INFORMATION GIVEN:
□ □ □ □ □ □ □
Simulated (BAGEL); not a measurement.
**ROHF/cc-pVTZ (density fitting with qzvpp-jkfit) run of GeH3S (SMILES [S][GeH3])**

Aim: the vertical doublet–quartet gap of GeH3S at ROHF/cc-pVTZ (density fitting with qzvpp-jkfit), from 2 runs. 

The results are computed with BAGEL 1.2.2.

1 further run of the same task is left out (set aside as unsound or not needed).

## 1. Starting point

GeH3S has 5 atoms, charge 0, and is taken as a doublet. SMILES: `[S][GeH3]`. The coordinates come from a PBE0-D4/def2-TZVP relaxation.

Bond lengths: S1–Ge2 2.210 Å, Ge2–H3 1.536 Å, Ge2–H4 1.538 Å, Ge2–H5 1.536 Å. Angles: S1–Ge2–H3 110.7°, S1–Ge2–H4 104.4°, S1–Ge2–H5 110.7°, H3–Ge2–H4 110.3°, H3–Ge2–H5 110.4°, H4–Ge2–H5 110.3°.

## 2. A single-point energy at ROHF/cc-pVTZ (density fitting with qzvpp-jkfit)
□ □ □ □ □ □ □

TASK ITEM:
When copying the data above, please keep exactly the lines from its first line through the line with "GeH3S has 5", both ends included, and drop the rest.

TASK OUTPUT:
Simulated (BAGEL); not a measurement.
**ROHF/cc-pVTZ (density fitting with qzvpp-jkfit) run of GeH3S (SMILES [S][GeH3])**

Aim: the vertical doublet–quartet gap of GeH3S at ROHF/cc-pVTZ (density fitting with qzvpp-jkfit), from 2 runs. 

The results are computed with BAGEL 1.2.2.

1 further run of the same task is left out (set aside as unsound or not needed).

## 1. Starting point

GeH3S has 5 atoms, charge 0, and is taken as a doublet. SMILES: `[S][GeH3]`. The coordinates come from a PBE0-D4/def2-TZVP relaxation.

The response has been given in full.